*REQUIREMENT*
All lines from the first one in the listing below to the one holding "Problem. What forces", inclusive, are to be copied exactly.

(Beginning of ENTRIES SHOWN)

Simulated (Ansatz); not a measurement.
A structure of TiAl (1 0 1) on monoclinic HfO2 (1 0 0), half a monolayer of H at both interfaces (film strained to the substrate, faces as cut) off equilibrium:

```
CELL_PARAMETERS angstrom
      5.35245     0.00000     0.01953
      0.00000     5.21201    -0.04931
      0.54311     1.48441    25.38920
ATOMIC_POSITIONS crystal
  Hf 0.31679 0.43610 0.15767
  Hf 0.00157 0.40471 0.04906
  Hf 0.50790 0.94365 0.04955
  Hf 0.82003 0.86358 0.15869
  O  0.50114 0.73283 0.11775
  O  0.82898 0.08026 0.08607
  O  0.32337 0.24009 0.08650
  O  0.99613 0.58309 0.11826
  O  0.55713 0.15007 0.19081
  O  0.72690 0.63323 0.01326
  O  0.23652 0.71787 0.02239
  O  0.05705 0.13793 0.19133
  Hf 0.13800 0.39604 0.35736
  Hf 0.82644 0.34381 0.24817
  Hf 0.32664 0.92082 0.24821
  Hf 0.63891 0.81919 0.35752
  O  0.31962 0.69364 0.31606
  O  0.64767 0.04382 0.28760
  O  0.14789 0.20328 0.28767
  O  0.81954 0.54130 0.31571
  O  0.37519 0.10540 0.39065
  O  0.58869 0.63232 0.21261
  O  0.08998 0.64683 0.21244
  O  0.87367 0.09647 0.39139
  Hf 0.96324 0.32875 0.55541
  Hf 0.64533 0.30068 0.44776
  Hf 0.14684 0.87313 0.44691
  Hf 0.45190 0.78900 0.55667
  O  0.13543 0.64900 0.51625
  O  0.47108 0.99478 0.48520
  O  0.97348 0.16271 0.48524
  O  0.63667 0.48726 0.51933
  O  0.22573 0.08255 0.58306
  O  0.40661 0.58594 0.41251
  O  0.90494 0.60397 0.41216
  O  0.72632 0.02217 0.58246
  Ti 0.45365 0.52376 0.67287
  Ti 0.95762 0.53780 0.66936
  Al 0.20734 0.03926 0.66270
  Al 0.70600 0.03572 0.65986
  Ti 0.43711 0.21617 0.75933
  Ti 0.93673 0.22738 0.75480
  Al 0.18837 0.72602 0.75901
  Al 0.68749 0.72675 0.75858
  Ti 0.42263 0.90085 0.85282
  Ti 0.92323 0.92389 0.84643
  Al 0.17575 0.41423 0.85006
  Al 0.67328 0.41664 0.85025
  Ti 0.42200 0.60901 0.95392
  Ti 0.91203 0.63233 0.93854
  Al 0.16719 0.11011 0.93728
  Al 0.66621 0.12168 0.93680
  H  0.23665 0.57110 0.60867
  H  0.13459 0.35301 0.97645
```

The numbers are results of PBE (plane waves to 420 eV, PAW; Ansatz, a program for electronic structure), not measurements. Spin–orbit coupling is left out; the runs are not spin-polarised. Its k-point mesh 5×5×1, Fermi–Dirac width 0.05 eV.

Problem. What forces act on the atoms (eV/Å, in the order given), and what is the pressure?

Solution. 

(End of ENTRIES SHOWN)

*RESULT*
Simulated (Ansatz); not a measurement.
A structure of TiAl (1 0 1) on monoclinic HfO2 (1 0 0), half a monolayer of H at both interfaces (film strained to the substrate, faces as cut) off equilibrium:

```
CELL_PARAMETERS angstrom
      5.35245     0.00000     0.01953
      0.00000     5.21201    -0.04931
      0.54311     1.48441    25.38920
ATOMIC_POSITIONS crystal
  Hf 0.31679 0.43610 0.15767
  Hf 0.00157 0.40471 0.04906
  Hf 0.50790 0.94365 0.04955
  Hf 0.82003 0.86358 0.15869
  O  0.50114 0.73283 0.11775
  O  0.82898 0.08026 0.08607
  O  0.32337 0.24009 0.08650
  O  0.99613 0.58309 0.11826
  O  0.55713 0.15007 0.19081
  O  0.72690 0.63323 0.01326
  O  0.23652 0.71787 0.02239
  O  0.05705 0.13793 0.19133
  Hf 0.13800 0.39604 0.35736
  Hf 0.82644 0.34381 0.24817
  Hf 0.32664 0.92082 0.24821
  Hf 0.63891 0.81919 0.35752
  O  0.31962 0.69364 0.31606
  O  0.64767 0.04382 0.28760
  O  0.14789 0.20328 0.28767
  O  0.81954 0.54130 0.31571
  O  0.37519 0.10540 0.39065
  O  0.58869 0.63232 0.21261
  O  0.08998 0.64683 0.21244
  O  0.87367 0.09647 0.39139
  Hf 0.96324 0.32875 0.55541
  Hf 0.64533 0.30068 0.44776
  Hf 0.14684 0.87313 0.44691
  Hf 0.45190 0.78900 0.55667
  O  0.13543 0.64900 0.51625
  O  0.47108 0.99478 0.48520
  O  0.97348 0.16271 0.48524
  O  0.63667 0.48726 0.51933
  O  0.22573 0.08255 0.58306
  O  0.40661 0.58594 0.41251
  O  0.90494 0.60397 0.41216
  O  0.72632 0.02217 0.58246
  Ti 0.45365 0.52376 0.67287
  Ti 0.95762 0.53780 0.66936
  Al 0.20734 0.03926 0.66270
  Al 0.70600 0.03572 0.65986
  Ti 0.43711 0.21617 0.75933
  Ti 0.93673 0.22738 0.75480
  Al 0.18837 0.72602 0.75901
  Al 0.68749 0.72675 0.75858
  Ti 0.42263 0.90085 0.85282
  Ti 0.92323 0.92389 0.84643
  Al 0.17575 0.41423 0.85006
  Al 0.67328 0.41664 0.85025
  Ti 0.42200 0.60901 0.95392
  Ti 0.91203 0.63233 0.93854
  Al 0.16719 0.11011 0.93728
  Al 0.66621 0.12168 0.93680
  H  0.23665 0.57110 0.60867
  H  0.13459 0.35301 0.97645
```

The numbers are results of PBE (plane waves to 420 eV, PAW; Ansatz, a program for electronic structure), not measurements. Spin–orbit coupling is left out; the runs are not spin-polarised. Its k-point mesh 5×5×1, Fermi–Dirac width 0.05 eV.

Problem. What forces act on the atoms (eV/Å, in the order given), and what is the pressure?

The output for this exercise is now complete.